───── DATASET

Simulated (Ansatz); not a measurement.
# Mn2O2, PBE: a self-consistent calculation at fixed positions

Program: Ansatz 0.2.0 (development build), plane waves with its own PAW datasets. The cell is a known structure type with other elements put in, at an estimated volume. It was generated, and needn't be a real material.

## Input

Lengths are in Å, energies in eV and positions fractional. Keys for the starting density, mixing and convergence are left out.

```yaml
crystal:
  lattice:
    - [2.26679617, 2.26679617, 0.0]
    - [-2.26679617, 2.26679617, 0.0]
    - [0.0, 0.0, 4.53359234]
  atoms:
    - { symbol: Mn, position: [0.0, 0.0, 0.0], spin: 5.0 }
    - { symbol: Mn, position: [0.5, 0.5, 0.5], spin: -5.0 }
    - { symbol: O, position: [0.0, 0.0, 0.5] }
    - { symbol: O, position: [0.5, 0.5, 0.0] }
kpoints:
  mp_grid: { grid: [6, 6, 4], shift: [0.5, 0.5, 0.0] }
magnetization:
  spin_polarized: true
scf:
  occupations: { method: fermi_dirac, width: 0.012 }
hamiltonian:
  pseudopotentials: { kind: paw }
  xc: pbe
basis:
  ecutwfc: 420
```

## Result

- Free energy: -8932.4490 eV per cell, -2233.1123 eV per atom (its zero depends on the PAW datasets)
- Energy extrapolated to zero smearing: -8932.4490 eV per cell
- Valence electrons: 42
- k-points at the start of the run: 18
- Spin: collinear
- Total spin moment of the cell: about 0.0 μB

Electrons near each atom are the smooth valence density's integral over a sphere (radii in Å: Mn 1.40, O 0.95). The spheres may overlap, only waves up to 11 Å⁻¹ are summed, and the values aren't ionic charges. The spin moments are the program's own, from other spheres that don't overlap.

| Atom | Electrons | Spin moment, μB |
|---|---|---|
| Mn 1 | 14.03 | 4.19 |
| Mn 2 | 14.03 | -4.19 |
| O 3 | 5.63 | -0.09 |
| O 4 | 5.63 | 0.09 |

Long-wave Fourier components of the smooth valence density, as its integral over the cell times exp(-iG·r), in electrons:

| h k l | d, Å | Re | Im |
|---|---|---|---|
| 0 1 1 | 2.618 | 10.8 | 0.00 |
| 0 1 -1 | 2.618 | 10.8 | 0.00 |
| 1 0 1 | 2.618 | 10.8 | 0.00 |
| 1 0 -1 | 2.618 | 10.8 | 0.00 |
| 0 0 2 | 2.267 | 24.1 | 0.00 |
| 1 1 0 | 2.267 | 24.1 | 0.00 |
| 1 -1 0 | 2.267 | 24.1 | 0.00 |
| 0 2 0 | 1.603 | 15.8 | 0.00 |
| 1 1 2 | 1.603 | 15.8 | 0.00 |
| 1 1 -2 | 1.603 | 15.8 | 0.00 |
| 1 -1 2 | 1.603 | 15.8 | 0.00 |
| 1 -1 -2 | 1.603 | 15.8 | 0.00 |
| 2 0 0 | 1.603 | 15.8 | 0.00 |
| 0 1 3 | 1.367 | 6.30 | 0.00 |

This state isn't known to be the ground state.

──────────

▶ WORK REQUEST: Transcribe only the lines from the beginning of the entries to the line with "- Free energy: -8932.4490", inclusive, exactly as written.

▶ WRITTEN SOLUTION:
Simulated (Ansatz); not a measurement.
# Mn2O2, PBE: a self-consistent calculation at fixed positions

Program: Ansatz 0.2.0 (development build), plane waves with its own PAW datasets. The cell is a known structure type with other elements put in, at an estimated volume. It was generated, and needn't be a real material.

## Input

Lengths are in Å, energies in eV and positions fractional. Keys for the starting density, mixing and convergence are left out.

```yaml
crystal:
  lattice:
    - [2.26679617, 2.26679617, 0.0]
    - [-2.26679617, 2.26679617, 0.0]
    - [0.0, 0.0, 4.53359234]
  atoms:
    - { symbol: Mn, position: [0.0, 0.0, 0.0], spin: 5.0 }
    - { symbol: Mn, position: [0.5, 0.5, 0.5], spin: -5.0 }
    - { symbol: O, position: [0.0, 0.0, 0.5] }
    - { symbol: O, position: [0.5, 0.5, 0.0] }
kpoints:
  mp_grid: { grid: [6, 6, 4], shift: [0.5, 0.5, 0.0] }
magnetization:
  spin_polarized: true
scf:
  occupations: { method: fermi_dirac, width: 0.012 }
hamiltonian:
  pseudopotentials: { kind: paw }
  xc: pbe
basis:
  ecutwfc: 420
```

## Result

- Free energy: -8932.4490 eV per cell, -2233.1123 eV per atom (its zero depends on the PAW datasets)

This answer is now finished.